· · ·
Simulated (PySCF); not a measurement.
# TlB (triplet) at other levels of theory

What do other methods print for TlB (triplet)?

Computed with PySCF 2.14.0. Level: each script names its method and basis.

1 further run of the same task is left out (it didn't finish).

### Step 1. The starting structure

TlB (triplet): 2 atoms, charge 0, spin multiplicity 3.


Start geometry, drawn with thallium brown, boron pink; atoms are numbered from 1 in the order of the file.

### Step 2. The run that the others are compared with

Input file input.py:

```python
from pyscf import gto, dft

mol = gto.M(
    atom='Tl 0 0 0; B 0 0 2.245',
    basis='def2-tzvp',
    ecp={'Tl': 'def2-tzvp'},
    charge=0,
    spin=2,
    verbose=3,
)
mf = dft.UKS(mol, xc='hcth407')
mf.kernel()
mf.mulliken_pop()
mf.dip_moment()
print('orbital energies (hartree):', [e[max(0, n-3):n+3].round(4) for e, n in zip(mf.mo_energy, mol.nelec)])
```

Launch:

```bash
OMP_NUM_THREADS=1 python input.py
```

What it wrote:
· · ·

Nothing but the lines from the top of the entries above through the line with "TlB (triplet): 2" should be set down, each exactly as written.

Written reply
Simulated (PySCF); not a measurement.
# TlB (triplet) at other levels of theory

What do other methods print for TlB (triplet)?

Computed with PySCF 2.14.0. Level: each script names its method and basis.

1 further run of the same task is left out (it didn't finish).

### Step 1. The starting structure

TlB (triplet): 2 atoms, charge 0, spin multiplicity 3.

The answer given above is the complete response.